Brief: One part of the entries below is wanted: the lines from the one containing "(1) What does it give for the pressure?" through the one containing "(1) 0.5 GPa.". Write those out exactly and nothing else.

Data listing:
=-=-=
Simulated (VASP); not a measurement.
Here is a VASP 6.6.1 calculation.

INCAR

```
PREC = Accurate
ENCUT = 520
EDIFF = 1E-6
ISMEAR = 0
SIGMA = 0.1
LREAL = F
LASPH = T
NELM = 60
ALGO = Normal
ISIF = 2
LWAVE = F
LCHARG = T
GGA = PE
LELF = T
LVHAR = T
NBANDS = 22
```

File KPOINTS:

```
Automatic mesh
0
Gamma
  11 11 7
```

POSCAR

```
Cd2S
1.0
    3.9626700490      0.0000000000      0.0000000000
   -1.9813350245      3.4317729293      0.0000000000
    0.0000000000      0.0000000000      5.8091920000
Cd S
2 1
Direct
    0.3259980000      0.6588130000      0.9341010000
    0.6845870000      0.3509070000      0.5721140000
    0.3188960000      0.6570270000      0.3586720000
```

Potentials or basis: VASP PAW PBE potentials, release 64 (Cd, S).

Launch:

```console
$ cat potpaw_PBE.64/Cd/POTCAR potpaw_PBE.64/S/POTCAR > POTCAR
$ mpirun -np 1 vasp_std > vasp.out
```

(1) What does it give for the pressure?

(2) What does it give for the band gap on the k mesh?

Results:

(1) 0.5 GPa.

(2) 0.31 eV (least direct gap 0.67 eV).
=-=-=

Your solution:
(1) What does it give for the pressure?

(2) What does it give for the band gap on the k mesh?

Results:

(1) 0.5 GPa.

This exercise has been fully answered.